Provided material:
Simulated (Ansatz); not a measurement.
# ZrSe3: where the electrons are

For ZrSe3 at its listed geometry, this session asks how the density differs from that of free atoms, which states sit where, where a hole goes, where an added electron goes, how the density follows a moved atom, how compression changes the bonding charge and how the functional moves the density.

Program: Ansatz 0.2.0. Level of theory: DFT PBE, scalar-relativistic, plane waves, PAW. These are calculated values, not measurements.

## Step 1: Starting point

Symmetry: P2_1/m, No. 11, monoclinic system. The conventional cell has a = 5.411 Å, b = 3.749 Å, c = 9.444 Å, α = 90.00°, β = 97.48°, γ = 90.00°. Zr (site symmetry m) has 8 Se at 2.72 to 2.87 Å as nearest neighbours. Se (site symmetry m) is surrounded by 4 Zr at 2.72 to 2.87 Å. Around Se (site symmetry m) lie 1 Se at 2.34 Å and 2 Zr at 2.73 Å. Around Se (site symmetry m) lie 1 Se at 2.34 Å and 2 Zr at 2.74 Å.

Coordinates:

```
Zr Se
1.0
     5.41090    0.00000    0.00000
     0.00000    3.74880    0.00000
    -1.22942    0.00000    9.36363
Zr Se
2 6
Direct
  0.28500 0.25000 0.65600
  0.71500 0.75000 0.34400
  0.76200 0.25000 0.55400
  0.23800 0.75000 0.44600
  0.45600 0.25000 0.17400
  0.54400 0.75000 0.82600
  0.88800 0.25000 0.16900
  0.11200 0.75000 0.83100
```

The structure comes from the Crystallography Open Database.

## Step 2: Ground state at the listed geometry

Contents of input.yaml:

Work order:
Write out, exactly and with nothing else, the lines of the listing above from its first line through the line with "## Step 1: Starting point".

Task output:
Simulated (Ansatz); not a measurement.
# ZrSe3: where the electrons are

For ZrSe3 at its listed geometry, this session asks how the density differs from that of free atoms, which states sit where, where a hole goes, where an added electron goes, how the density follows a moved atom, how compression changes the bonding charge and how the functional moves the density.

Program: Ansatz 0.2.0. Level of theory: DFT PBE, scalar-relativistic, plane waves, PAW. These are calculated values, not measurements.

## Step 1: Starting point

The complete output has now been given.